....

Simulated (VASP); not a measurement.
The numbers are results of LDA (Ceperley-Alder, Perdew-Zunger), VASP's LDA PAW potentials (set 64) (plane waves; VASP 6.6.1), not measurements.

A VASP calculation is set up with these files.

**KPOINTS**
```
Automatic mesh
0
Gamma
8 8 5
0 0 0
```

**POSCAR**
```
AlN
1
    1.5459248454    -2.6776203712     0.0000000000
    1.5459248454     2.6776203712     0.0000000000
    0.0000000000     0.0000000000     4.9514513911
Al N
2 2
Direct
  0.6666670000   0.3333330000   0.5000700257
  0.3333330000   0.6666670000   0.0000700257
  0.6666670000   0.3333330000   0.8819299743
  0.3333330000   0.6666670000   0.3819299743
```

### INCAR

....

§ **Action item**
Would you print all of the entries exactly as they stand?

§ **Exercise response**
Simulated (VASP); not a measurement.
The numbers are results of LDA (Ceperley-Alder, Perdew-Zunger), VASP's LDA PAW potentials (set 64) (plane waves; VASP 6.6.1), not measurements.

A VASP calculation is set up with these files.

**KPOINTS**
```
Automatic mesh
0
Gamma
8 8 5
0 0 0
```

**POSCAR**
```
AlN
1
    1.5459248454    -2.6776203712     0.0000000000
    1.5459248454     2.6776203712     0.0000000000
    0.0000000000     0.0000000000     4.9514513911
Al N
2 2
Direct
  0.6666670000   0.3333330000   0.5000700257
  0.3333330000   0.6666670000   0.0000700257
  0.6666670000   0.3333330000   0.8819299743
  0.3333330000   0.6666670000   0.3819299743
```

### INCAR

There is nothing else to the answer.